◇ ◇ ◇

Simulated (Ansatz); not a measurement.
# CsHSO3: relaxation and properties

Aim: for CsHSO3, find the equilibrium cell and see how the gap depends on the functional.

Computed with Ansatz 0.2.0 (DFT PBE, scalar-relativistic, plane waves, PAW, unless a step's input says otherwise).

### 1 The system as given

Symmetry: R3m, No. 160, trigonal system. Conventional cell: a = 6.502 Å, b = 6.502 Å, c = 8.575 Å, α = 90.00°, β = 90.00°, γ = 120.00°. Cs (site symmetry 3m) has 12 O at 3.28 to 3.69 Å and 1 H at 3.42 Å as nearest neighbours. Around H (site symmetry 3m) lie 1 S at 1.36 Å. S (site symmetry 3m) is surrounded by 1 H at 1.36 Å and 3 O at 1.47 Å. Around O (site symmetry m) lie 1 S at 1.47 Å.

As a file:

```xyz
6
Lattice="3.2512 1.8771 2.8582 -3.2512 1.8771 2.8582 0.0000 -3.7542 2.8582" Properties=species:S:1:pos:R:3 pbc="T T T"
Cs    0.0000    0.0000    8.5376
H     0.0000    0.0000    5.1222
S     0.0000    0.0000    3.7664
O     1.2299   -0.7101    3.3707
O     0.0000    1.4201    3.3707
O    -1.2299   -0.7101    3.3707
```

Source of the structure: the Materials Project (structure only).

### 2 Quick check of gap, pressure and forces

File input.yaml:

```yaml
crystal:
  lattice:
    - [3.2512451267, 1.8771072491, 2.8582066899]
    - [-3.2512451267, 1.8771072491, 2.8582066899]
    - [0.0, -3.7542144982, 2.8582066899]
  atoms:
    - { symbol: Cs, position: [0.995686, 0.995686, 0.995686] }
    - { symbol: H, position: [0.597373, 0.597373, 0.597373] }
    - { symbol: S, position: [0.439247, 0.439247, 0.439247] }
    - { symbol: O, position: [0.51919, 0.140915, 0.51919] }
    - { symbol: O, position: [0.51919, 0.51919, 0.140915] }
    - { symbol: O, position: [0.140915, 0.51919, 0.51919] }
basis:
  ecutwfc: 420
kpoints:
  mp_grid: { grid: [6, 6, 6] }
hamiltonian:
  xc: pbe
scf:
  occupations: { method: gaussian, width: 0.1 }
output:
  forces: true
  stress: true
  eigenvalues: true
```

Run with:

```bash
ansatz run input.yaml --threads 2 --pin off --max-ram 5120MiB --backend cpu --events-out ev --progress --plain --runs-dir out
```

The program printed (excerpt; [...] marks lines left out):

◇ ◇ ◇

● **Work task**
From the listing above, the lines starting with the one that has "Computed with Ansatz" and running through the one that has "### 1 The system as given" should be copied exactly, ends included.

● **Answer box**
Computed with Ansatz 0.2.0 (DFT PBE, scalar-relativistic, plane waves, PAW, unless a step's input says otherwise).

### 1 The system as given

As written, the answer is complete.